## Given data
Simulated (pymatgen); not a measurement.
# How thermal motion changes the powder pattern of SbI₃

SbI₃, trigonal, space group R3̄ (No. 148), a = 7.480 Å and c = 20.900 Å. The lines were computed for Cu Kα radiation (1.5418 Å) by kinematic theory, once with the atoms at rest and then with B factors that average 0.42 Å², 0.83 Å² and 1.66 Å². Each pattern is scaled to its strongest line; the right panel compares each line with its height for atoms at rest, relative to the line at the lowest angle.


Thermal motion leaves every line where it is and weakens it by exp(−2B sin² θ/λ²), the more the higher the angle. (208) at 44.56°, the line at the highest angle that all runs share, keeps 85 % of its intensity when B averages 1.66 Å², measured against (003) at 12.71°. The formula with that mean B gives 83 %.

## Work instruction
From the beginning of the listing above down to the line with "SbI₃, trigonal, space", every line should be restated exactly.

## Solution
Simulated (pymatgen); not a measurement.
# How thermal motion changes the powder pattern of SbI₃

SbI₃, trigonal, space group R3̄ (No. 148), a = 7.480 Å and c = 20.900 Å. The lines were computed for Cu Kα radiation (1.5418 Å) by kinematic theory, once with the atoms at rest and then with B factors that average 0.42 Å², 0.83 Å² and 1.66 Å². Each pattern is scaled to its strongest line; the right panel compares each line with its height for atoms at rest, relative to the line at the lowest angle.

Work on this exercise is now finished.